**ACTIVITY**
Begin at the top of the records and copy each line exactly. The line containing "Cost on a shared" is the last one to include.

******
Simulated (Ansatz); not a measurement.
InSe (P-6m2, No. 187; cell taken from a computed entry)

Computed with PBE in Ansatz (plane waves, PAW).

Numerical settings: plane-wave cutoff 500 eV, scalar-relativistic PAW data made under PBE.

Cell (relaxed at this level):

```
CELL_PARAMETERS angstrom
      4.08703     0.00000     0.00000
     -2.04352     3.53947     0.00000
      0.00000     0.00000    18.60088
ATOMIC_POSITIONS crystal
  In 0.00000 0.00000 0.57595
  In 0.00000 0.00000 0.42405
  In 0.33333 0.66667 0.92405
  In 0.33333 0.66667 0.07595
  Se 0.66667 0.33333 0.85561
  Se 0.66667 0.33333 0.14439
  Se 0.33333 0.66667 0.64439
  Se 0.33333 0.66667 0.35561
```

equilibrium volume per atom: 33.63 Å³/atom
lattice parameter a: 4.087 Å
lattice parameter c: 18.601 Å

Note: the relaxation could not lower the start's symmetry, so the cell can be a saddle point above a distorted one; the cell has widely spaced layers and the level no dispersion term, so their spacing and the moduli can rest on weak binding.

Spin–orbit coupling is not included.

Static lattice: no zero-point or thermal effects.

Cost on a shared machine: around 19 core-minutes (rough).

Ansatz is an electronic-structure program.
******

**EXERCISE SOLUTION**
Simulated (Ansatz); not a measurement.
InSe (P-6m2, No. 187; cell taken from a computed entry)

Computed with PBE in Ansatz (plane waves, PAW).

Numerical settings: plane-wave cutoff 500 eV, scalar-relativistic PAW data made under PBE.

Cell (relaxed at this level):

```
CELL_PARAMETERS angstrom
      4.08703     0.00000     0.00000
     -2.04352     3.53947     0.00000
      0.00000     0.00000    18.60088
ATOMIC_POSITIONS crystal
  In 0.00000 0.00000 0.57595
  In 0.00000 0.00000 0.42405
  In 0.33333 0.66667 0.92405
  In 0.33333 0.66667 0.07595
  Se 0.66667 0.33333 0.85561
  Se 0.66667 0.33333 0.14439
  Se 0.33333 0.66667 0.64439
  Se 0.33333 0.66667 0.35561
```

equilibrium volume per atom: 33.63 Å³/atom
lattice parameter a: 4.087 Å
lattice parameter c: 18.601 Å

Note: the relaxation could not lower the start's symmetry, so the cell can be a saddle point above a distorted one; the cell has widely spaced layers and the level no dispersion term, so their spacing and the moduli can rest on weak binding.

Spin–orbit coupling is not included.

Static lattice: no zero-point or thermal effects.

Cost on a shared machine: around 19 core-minutes (rough).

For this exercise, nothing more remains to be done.